_ _ _ _ _

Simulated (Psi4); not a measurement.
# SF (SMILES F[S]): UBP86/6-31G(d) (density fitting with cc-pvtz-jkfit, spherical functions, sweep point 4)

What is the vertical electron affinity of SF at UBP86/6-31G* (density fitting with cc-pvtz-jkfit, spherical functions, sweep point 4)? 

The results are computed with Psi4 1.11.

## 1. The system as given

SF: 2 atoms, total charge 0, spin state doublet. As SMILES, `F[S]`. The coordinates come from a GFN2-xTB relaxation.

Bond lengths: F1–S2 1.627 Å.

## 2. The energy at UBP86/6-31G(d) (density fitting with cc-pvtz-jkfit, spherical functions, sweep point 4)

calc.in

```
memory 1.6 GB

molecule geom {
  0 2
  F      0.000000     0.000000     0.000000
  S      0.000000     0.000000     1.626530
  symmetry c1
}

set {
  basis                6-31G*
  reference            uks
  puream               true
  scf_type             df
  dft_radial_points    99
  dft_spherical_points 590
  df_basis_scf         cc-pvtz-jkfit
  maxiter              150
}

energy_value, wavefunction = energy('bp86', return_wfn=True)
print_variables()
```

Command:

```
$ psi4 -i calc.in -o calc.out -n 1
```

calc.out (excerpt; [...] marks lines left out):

_ _ _ _ _

## ACTIVITY
Repeat the data word for word.

## EXERCISE RESULT
Simulated (Psi4); not a measurement.
# SF (SMILES F[S]): UBP86/6-31G(d) (density fitting with cc-pvtz-jkfit, spherical functions, sweep point 4)

What is the vertical electron affinity of SF at UBP86/6-31G* (density fitting with cc-pvtz-jkfit, spherical functions, sweep point 4)? 

The results are computed with Psi4 1.11.

## 1. The system as given

SF: 2 atoms, total charge 0, spin state doublet. As SMILES, `F[S]`. The coordinates come from a GFN2-xTB relaxation.

Bond lengths: F1–S2 1.627 Å.

## 2. The energy at UBP86/6-31G(d) (density fitting with cc-pvtz-jkfit, spherical functions, sweep point 4)

calc.in

```
memory 1.6 GB

molecule geom {
  0 2
  F      0.000000     0.000000     0.000000
  S      0.000000     0.000000     1.626530
  symmetry c1
}

set {
  basis                6-31G*
  reference            uks
  puream               true
  scf_type             df
  dft_radial_points    99
  dft_spherical_points 590
  df_basis_scf         cc-pvtz-jkfit
  maxiter              150
}

energy_value, wavefunction = energy('bp86', return_wfn=True)
print_variables()
```

Command:

```
$ psi4 -i calc.in -o calc.out -n 1
```

calc.out (excerpt; [...] marks lines left out):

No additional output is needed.